_Supplied entries_
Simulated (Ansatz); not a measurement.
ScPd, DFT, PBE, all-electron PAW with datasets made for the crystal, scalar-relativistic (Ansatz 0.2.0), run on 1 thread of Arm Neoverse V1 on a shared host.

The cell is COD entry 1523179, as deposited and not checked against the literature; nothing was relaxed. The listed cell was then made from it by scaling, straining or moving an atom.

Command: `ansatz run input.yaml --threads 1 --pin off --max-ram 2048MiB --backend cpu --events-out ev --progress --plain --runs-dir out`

_Work instruction_
Each line of the material above is to be retyped verbatim.

_Reply_
Simulated (Ansatz); not a measurement.
ScPd, DFT, PBE, all-electron PAW with datasets made for the crystal, scalar-relativistic (Ansatz 0.2.0), run on 1 thread of Arm Neoverse V1 on a shared host.

The cell is COD entry 1523179, as deposited and not checked against the literature; nothing was relaxed. The listed cell was then made from it by scaling, straining or moving an atom.

Command: `ansatz run input.yaml --threads 1 --pin off --max-ram 2048MiB --backend cpu --events-out ev --progress --plain --runs-dir out`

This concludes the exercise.